■ **Task item**
Each line from the opening of the records that follow to the line with "The run was" needs to be written out exactly. Add nothing.

■ **Data supplied**
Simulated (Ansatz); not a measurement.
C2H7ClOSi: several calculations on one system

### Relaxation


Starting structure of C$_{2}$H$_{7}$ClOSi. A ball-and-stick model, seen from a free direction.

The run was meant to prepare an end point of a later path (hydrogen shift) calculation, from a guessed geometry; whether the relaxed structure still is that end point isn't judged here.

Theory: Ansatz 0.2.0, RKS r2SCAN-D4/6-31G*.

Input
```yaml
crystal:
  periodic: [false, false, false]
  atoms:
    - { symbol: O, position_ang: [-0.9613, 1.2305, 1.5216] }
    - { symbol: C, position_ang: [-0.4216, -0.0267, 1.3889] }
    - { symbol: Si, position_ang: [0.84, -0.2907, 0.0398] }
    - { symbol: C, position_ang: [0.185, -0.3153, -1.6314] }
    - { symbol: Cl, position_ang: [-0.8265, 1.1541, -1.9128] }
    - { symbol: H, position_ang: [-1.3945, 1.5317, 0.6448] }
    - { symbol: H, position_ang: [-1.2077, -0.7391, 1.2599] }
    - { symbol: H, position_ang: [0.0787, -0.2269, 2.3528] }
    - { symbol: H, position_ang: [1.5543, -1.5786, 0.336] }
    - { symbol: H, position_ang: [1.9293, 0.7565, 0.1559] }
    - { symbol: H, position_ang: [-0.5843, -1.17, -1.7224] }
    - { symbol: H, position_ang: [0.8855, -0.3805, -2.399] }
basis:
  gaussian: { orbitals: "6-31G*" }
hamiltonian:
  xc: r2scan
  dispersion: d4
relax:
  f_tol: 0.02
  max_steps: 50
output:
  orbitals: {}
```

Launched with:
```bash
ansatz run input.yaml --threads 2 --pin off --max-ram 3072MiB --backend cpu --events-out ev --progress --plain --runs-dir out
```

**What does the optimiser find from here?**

■ **Worked solution**
Simulated (Ansatz); not a measurement.
C2H7ClOSi: several calculations on one system

### Relaxation


Starting structure of C$_{2}$H$_{7}$ClOSi. A ball-and-stick model, seen from a free direction.

The run was meant to prepare an end point of a later path (hydrogen shift) calculation, from a guessed geometry; whether the relaxed structure still is that end point isn't judged here.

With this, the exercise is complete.